• Work item:
Here are the records. Write out exactly the lines between the one holding "-13.9 | 0.97 |" and the one holding "-29.2 | 1.45 |", inclusive.

====== Given data ======

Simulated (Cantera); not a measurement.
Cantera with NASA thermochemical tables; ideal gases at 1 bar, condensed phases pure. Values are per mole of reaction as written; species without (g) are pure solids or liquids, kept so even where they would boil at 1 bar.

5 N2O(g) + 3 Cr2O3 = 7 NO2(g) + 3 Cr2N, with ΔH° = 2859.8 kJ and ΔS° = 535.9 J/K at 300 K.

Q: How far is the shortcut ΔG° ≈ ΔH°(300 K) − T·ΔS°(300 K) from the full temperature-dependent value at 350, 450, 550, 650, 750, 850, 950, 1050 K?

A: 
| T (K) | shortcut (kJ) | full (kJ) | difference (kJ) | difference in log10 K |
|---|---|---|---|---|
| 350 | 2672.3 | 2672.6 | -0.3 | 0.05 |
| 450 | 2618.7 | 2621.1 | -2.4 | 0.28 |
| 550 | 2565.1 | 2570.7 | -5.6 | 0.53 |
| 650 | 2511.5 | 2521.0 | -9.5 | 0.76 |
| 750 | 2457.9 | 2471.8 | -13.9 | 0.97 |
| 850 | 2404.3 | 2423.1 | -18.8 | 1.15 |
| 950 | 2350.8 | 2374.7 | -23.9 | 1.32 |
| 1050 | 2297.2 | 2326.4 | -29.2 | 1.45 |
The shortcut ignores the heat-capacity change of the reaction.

======

• Task answer:
| 750 | 2457.9 | 2471.8 | -13.9 | 0.97 |
| 850 | 2404.3 | 2423.1 | -18.8 | 1.15 |
| 950 | 2350.8 | 2374.7 | -23.9 | 1.32 |
| 1050 | 2297.2 | 2326.4 | -29.2 | 1.45 |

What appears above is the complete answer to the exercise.